**REQUIRED ACTION:**
Restate word for word the lines of the material below, from the line with "Ansatz 0.2.0 |" to the line with "steps shown. |", both lines included, and no others.

[[ INFORMATION PROVIDED open ]]
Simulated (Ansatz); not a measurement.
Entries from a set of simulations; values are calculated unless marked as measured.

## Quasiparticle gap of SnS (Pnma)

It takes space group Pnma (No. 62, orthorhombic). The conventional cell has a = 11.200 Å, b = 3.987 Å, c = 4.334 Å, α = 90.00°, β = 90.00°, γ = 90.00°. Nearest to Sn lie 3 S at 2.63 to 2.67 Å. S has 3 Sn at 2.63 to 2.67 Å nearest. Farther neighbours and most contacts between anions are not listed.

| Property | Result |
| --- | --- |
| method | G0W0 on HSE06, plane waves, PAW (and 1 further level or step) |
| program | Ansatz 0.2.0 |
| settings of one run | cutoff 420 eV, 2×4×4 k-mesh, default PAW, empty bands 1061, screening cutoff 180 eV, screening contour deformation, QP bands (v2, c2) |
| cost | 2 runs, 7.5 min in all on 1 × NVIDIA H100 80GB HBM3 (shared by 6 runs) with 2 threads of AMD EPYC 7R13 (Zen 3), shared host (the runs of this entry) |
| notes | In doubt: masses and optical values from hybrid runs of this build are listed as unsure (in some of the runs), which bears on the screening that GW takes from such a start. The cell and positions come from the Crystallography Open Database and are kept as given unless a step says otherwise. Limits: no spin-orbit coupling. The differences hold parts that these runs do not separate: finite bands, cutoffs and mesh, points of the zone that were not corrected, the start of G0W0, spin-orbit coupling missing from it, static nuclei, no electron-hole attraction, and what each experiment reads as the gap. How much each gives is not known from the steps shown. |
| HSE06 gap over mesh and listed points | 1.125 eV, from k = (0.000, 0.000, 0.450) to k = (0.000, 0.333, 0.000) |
[[ INFORMATION PROVIDED closed ]]

**YOUR SOLUTION:**
| program | Ansatz 0.2.0 |
| settings of one run | cutoff 420 eV, 2×4×4 k-mesh, default PAW, empty bands 1061, screening cutoff 180 eV, screening contour deformation, QP bands (v2, c2) |
| cost | 2 runs, 7.5 min in all on 1 × NVIDIA H100 80GB HBM3 (shared by 6 runs) with 2 threads of AMD EPYC 7R13 (Zen 3), shared host (the runs of this entry) |
| notes | In doubt: masses and optical values from hybrid runs of this build are listed as unsure (in some of the runs), which bears on the screening that GW takes from such a start. The cell and positions come from the Crystallography Open Database and are kept as given unless a step says otherwise. Limits: no spin-orbit coupling. The differences hold parts that these runs do not separate: finite bands, cutoffs and mesh, points of the zone that were not corrected, the start of G0W0, spin-orbit coupling missing from it, static nuclei, no electron-hole attraction, and what each experiment reads as the gap. How much each gives is not known from the steps shown. |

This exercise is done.